AVAILABLE DATA:
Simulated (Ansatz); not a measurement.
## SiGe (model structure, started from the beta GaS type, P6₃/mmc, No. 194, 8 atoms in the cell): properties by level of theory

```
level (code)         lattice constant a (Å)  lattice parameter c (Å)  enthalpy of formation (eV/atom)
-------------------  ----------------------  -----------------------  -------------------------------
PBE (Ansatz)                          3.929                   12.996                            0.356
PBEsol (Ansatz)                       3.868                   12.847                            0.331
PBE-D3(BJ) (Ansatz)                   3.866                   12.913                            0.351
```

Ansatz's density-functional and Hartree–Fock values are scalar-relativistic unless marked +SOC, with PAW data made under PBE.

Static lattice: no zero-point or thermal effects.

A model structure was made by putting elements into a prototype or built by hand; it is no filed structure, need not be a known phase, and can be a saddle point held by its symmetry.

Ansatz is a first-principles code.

EXERCISE:
All that is needed is the exact run of lines above from the line containing "Ansatz's density-functional and" through the line containing "A model structure", both of them included.

WORKED SOLUTION:
Ansatz's density-functional and Hartree–Fock values are scalar-relativistic unless marked +SOC, with PAW data made under PBE.

Static lattice: no zero-point or thermal effects.

A model structure was made by putting elements into a prototype or built by hand; it is no filed structure, need not be a known phase, and can be a saddle point held by its symmetry.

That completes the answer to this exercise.